(Exercise):
The records sit below this line. Repeat all of them exactly.

○ ○ ○ ○

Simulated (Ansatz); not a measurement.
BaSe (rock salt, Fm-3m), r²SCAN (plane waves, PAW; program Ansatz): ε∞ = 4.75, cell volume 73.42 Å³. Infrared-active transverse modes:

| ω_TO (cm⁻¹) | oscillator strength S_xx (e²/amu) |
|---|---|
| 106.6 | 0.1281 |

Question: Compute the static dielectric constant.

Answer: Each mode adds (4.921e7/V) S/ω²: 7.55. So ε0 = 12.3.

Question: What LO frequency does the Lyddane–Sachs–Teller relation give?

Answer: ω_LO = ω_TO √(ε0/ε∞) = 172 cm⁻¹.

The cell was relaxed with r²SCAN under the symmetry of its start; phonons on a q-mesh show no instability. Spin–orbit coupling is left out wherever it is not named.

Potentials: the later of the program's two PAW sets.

○ ○ ○ ○

(Exercise response):
Simulated (Ansatz); not a measurement.
BaSe (rock salt, Fm-3m), r²SCAN (plane waves, PAW; program Ansatz): ε∞ = 4.75, cell volume 73.42 Å³. Infrared-active transverse modes:

| ω_TO (cm⁻¹) | oscillator strength S_xx (e²/amu) |
|---|---|
| 106.6 | 0.1281 |

Question: Compute the static dielectric constant.

Answer: Each mode adds (4.921e7/V) S/ω²: 7.55. So ε0 = 12.3.

Question: What LO frequency does the Lyddane–Sachs–Teller relation give?

Answer: ω_LO = ω_TO √(ε0/ε∞) = 172 cm⁻¹.

The cell was relaxed with r²SCAN under the symmetry of its start; phonons on a q-mesh show no instability. Spin–orbit coupling is left out wherever it is not named.

Potentials: the later of the program's two PAW sets.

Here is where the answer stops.